=-=-=
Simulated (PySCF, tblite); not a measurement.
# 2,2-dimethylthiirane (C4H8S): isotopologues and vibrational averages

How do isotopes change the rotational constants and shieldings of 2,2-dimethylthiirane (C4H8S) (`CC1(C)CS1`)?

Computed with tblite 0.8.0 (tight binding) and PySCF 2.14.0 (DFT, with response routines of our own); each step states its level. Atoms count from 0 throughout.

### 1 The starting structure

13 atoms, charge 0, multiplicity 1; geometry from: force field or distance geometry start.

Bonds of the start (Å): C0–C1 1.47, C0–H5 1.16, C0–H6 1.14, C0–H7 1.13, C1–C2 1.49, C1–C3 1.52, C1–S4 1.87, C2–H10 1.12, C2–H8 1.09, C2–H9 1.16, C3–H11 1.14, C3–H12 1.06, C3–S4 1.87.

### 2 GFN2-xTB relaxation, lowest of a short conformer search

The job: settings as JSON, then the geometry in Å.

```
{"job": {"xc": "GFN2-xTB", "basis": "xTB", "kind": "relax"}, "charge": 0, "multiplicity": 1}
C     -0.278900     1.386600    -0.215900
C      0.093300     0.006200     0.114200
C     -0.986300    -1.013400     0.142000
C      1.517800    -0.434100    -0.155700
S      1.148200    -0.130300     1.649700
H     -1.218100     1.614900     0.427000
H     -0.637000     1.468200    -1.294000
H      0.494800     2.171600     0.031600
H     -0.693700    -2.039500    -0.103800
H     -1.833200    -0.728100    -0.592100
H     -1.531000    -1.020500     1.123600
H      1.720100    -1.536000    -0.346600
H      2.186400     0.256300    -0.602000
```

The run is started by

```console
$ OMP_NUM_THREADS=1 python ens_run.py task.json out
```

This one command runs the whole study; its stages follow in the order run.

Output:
=-=-=

- ACTION ITEM:
From the listing above, the lines starting with the one that has "### 1 The starting structure" and running through the one that has "This one command" should be copied exactly, ends included.

- RESPONSE BOX:
### 1 The starting structure

13 atoms, charge 0, multiplicity 1; geometry from: force field or distance geometry start.

Bonds of the start (Å): C0–C1 1.47, C0–H5 1.16, C0–H6 1.14, C0–H7 1.13, C1–C2 1.49, C1–C3 1.52, C1–S4 1.87, C2–H10 1.12, C2–H8 1.09, C2–H9 1.16, C3–H11 1.14, C3–H12 1.06, C3–S4 1.87.

### 2 GFN2-xTB relaxation, lowest of a short conformer search

The job: settings as JSON, then the geometry in Å.

```
{"job": {"xc": "GFN2-xTB", "basis": "xTB", "kind": "relax"}, "charge": 0, "multiplicity": 1}
C     -0.278900     1.386600    -0.215900
C      0.093300     0.006200     0.114200
C     -0.986300    -1.013400     0.142000
C      1.517800    -0.434100    -0.155700
S      1.148200    -0.130300     1.649700
H     -1.218100     1.614900     0.427000
H     -0.637000     1.468200    -1.294000
H      0.494800     2.171600     0.031600
H     -0.693700    -2.039500    -0.103800
H     -1.833200    -0.728100    -0.592100
H     -1.531000    -1.020500     1.123600
H      1.720100    -1.536000    -0.346600
H      2.186400     0.256300    -0.602000
```

The run is started by

```console
$ OMP_NUM_THREADS=1 python ens_run.py task.json out
```

This one command runs the whole study; its stages follow in the order run.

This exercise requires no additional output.